• Work instruction:
The answer consists solely of the listing's lines from the first through the line containing "0.487 | +0.0017 |", each reproduced exactly.

# # # # # # #

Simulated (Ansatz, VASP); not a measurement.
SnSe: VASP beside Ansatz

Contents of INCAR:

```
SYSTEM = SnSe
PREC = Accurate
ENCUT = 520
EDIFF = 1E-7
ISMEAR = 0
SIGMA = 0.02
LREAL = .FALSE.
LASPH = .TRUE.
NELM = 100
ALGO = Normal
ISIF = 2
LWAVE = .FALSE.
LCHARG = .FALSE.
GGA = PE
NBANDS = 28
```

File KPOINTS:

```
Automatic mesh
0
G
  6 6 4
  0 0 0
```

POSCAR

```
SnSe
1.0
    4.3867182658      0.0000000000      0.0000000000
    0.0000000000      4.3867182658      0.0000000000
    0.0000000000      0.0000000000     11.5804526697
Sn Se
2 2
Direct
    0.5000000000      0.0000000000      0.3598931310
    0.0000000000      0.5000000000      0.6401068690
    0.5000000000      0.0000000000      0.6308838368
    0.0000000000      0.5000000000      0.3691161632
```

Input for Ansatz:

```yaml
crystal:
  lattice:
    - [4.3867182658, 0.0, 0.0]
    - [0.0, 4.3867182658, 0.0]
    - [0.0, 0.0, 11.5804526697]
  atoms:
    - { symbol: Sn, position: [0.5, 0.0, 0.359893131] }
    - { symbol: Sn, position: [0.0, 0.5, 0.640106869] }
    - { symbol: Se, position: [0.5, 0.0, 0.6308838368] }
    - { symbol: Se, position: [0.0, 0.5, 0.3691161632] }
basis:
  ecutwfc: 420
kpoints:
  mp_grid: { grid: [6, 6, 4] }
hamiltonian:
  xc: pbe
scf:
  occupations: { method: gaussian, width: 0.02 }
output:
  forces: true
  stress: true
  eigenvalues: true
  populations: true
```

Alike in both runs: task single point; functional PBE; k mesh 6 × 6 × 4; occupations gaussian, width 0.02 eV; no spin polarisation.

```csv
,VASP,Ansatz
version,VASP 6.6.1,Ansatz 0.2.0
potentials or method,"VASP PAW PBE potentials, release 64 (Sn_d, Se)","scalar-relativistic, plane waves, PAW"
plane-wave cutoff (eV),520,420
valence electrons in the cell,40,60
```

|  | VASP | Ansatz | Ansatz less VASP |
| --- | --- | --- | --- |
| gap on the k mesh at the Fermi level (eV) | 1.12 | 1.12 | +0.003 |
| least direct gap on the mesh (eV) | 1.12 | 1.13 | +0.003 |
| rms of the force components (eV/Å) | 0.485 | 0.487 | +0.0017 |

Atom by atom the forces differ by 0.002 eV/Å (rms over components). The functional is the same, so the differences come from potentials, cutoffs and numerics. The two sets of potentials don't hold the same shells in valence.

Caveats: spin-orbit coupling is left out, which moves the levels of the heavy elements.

# # # # # # #

• Result:
Simulated (Ansatz, VASP); not a measurement.
SnSe: VASP beside Ansatz

Contents of INCAR:

```
SYSTEM = SnSe
PREC = Accurate
ENCUT = 520
EDIFF = 1E-7
ISMEAR = 0
SIGMA = 0.02
LREAL = .FALSE.
LASPH = .TRUE.
NELM = 100
ALGO = Normal
ISIF = 2
LWAVE = .FALSE.
LCHARG = .FALSE.
GGA = PE
NBANDS = 28
```

File KPOINTS:

```
Automatic mesh
0
G
  6 6 4
  0 0 0
```

POSCAR

```
SnSe
1.0
    4.3867182658      0.0000000000      0.0000000000
    0.0000000000      4.3867182658      0.0000000000
    0.0000000000      0.0000000000     11.5804526697
Sn Se
2 2
Direct
    0.5000000000      0.0000000000      0.3598931310
    0.0000000000      0.5000000000      0.6401068690
    0.5000000000      0.0000000000      0.6308838368
    0.0000000000      0.5000000000      0.3691161632
```

Input for Ansatz:

```yaml
crystal:
  lattice:
    - [4.3867182658, 0.0, 0.0]
    - [0.0, 4.3867182658, 0.0]
    - [0.0, 0.0, 11.5804526697]
  atoms:
    - { symbol: Sn, position: [0.5, 0.0, 0.359893131] }
    - { symbol: Sn, position: [0.0, 0.5, 0.640106869] }
    - { symbol: Se, position: [0.5, 0.0, 0.6308838368] }
    - { symbol: Se, position: [0.0, 0.5, 0.3691161632] }
basis:
  ecutwfc: 420
kpoints:
  mp_grid: { grid: [6, 6, 4] }
hamiltonian:
  xc: pbe
scf:
  occupations: { method: gaussian, width: 0.02 }
output:
  forces: true
  stress: true
  eigenvalues: true
  populations: true
```

Alike in both runs: task single point; functional PBE; k mesh 6 × 6 × 4; occupations gaussian, width 0.02 eV; no spin polarisation.

```csv
,VASP,Ansatz
version,VASP 6.6.1,Ansatz 0.2.0
potentials or method,"VASP PAW PBE potentials, release 64 (Sn_d, Se)","scalar-relativistic, plane waves, PAW"
plane-wave cutoff (eV),520,420
valence electrons in the cell,40,60
```

|  | VASP | Ansatz | Ansatz less VASP |
| --- | --- | --- | --- |
| gap on the k mesh at the Fermi level (eV) | 1.12 | 1.12 | +0.003 |
| least direct gap on the mesh (eV) | 1.12 | 1.13 | +0.003 |
| rms of the force components (eV/Å) | 0.485 | 0.487 | +0.0017 |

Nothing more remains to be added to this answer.